# Task item:
The whole listing below is to be output exactly, with no line skipped.

# Data extracts:
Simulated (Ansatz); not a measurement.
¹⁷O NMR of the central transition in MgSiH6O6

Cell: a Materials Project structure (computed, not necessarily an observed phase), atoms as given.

# Task response:
Simulated (Ansatz); not a measurement.
¹⁷O NMR of the central transition in MgSiH6O6

Cell: a Materials Project structure (computed, not necessarily an observed phase), atoms as given.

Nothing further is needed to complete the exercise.